§ **ENTRIES SUPPLIED**:
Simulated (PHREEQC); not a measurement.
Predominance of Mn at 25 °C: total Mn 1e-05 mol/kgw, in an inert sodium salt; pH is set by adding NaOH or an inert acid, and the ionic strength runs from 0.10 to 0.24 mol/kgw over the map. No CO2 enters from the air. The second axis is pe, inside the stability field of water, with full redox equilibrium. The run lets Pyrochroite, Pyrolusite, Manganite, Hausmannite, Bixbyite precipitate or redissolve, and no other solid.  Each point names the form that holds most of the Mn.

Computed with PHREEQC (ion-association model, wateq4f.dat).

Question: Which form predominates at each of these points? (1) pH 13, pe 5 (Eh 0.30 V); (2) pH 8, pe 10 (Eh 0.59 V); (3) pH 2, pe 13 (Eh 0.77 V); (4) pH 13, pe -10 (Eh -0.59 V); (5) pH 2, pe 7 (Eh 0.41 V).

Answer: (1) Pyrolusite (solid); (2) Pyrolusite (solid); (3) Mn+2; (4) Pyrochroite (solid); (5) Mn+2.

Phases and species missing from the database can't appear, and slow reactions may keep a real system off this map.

§ **ACTION ITEM**: Your answer should be the lines above, from the line containing "Predominance of Mn" up to and including the line containing "Answer: (1) Pyrolusite", reproduced exactly and with nothing else.

§ **TASK OUTPUT**:
Predominance of Mn at 25 °C: total Mn 1e-05 mol/kgw, in an inert sodium salt; pH is set by adding NaOH or an inert acid, and the ionic strength runs from 0.10 to 0.24 mol/kgw over the map. No CO2 enters from the air. The second axis is pe, inside the stability field of water, with full redox equilibrium. The run lets Pyrochroite, Pyrolusite, Manganite, Hausmannite, Bixbyite precipitate or redissolve, and no other solid.  Each point names the form that holds most of the Mn.

Computed with PHREEQC (ion-association model, wateq4f.dat).

Question: Which form predominates at each of these points? (1) pH 13, pe 5 (Eh 0.30 V); (2) pH 8, pe 10 (Eh 0.59 V); (3) pH 2, pe 13 (Eh 0.77 V); (4) pH 13, pe -10 (Eh -0.59 V); (5) pH 2, pe 7 (Eh 0.41 V).

Answer: (1) Pyrolusite (solid); (2) Pyrolusite (solid); (3) Mn+2; (4) Pyrochroite (solid); (5) Mn+2.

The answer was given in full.